__Work instruction__:
Word for word, restate the entries below from their first line through the line that contains "### Step 4. Effective masses".

__Data extracts__:
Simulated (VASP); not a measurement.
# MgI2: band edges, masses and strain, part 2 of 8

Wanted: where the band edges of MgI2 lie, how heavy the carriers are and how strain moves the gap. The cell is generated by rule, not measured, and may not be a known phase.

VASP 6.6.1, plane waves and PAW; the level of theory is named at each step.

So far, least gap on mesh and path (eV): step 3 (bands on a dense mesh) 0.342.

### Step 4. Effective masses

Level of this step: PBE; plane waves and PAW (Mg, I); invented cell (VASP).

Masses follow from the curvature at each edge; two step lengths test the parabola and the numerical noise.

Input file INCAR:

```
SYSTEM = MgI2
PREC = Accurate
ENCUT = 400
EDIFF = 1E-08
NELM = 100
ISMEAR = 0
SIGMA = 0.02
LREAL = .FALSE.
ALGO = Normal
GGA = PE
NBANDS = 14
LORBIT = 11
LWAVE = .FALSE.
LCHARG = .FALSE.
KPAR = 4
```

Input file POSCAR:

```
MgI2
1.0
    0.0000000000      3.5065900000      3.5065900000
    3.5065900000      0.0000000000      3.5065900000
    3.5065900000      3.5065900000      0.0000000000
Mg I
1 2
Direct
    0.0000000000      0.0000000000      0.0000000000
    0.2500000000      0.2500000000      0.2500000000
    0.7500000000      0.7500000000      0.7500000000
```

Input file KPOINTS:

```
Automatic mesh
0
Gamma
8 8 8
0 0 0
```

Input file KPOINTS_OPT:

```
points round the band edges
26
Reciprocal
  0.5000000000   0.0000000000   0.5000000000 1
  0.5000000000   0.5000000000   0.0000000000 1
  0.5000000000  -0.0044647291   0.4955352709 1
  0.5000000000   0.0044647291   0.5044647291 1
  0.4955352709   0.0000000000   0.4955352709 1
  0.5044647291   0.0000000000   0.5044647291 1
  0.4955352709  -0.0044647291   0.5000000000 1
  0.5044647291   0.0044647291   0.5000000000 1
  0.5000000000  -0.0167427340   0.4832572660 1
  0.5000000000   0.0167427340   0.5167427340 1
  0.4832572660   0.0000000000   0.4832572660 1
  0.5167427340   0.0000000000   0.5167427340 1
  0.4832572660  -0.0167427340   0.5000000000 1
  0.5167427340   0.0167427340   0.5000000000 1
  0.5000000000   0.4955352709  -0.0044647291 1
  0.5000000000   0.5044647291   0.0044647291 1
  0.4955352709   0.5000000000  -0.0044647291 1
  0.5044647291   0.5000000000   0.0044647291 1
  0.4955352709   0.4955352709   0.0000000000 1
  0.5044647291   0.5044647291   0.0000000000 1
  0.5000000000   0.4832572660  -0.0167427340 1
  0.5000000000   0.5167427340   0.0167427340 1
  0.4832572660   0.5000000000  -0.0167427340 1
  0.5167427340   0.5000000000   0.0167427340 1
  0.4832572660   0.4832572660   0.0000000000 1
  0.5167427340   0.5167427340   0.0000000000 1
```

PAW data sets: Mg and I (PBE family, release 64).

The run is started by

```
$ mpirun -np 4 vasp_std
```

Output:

__Answer box__:
Simulated (VASP); not a measurement.
# MgI2: band edges, masses and strain, part 2 of 8

Wanted: where the band edges of MgI2 lie, how heavy the carriers are and how strain moves the gap. The cell is generated by rule, not measured, and may not be a known phase.

VASP 6.6.1, plane waves and PAW; the level of theory is named at each step.

So far, least gap on mesh and path (eV): step 3 (bands on a dense mesh) 0.342.

### Step 4. Effective masses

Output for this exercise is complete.